◆ RECORDED DATA ◆
****************************************
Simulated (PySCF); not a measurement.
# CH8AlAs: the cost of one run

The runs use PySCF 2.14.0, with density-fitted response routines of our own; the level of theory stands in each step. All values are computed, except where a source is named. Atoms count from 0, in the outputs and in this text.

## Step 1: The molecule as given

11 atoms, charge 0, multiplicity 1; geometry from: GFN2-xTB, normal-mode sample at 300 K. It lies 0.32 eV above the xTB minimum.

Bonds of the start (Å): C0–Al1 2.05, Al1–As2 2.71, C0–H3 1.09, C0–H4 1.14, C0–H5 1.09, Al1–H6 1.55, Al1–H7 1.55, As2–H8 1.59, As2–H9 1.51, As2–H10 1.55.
****************************************

Quote the entire listing above exactly.

Simulated (PySCF); not a measurement.
# CH8AlAs: the cost of one run

The runs use PySCF 2.14.0, with density-fitted response routines of our own; the level of theory stands in each step. All values are computed, except where a source is named. Atoms count from 0, in the outputs and in this text.

## Step 1: The molecule as given

11 atoms, charge 0, multiplicity 1; geometry from: GFN2-xTB, normal-mode sample at 300 K. It lies 0.32 eV above the xTB minimum.

Bonds of the start (Å): C0–Al1 2.05, Al1–As2 2.71, C0–H3 1.09, C0–H4 1.14, C0–H5 1.09, Al1–H6 1.55, Al1–H7 1.55, As2–H8 1.59, As2–H9 1.51, As2–H10 1.55.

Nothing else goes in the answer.